> [Dataset records]
##############################
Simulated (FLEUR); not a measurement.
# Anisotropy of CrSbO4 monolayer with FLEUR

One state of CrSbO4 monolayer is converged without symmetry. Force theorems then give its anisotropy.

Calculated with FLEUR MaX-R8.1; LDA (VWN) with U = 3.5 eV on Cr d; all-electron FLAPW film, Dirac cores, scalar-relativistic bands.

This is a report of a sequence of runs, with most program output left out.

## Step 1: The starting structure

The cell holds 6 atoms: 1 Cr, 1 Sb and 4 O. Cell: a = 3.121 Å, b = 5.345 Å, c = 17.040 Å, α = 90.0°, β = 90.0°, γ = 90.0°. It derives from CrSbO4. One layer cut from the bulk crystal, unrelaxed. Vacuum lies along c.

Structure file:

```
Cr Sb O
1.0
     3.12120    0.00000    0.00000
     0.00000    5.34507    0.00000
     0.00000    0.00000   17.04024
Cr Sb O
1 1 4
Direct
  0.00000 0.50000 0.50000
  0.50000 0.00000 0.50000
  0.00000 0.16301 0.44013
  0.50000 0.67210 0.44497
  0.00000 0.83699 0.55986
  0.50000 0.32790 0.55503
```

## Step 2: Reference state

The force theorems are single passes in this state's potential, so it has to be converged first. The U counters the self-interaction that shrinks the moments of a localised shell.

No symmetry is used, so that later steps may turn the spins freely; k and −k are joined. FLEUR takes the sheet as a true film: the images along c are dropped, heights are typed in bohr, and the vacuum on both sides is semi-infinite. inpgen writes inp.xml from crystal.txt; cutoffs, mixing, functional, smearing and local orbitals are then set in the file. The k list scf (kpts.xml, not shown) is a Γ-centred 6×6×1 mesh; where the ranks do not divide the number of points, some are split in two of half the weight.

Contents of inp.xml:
##############################

Using the entries above, extract exactly the span from the line with "One state of" to the line with "Calculated with FLEUR", both lines included; leave out everything else.

> [Your solution]
One state of CrSbO4 monolayer is converged without symmetry. Force theorems then give its anisotropy.

Calculated with FLEUR MaX-R8.1; LDA (VWN) with U = 3.5 eV on Cr d; all-electron FLAPW film, Dirac cores, scalar-relativistic bands.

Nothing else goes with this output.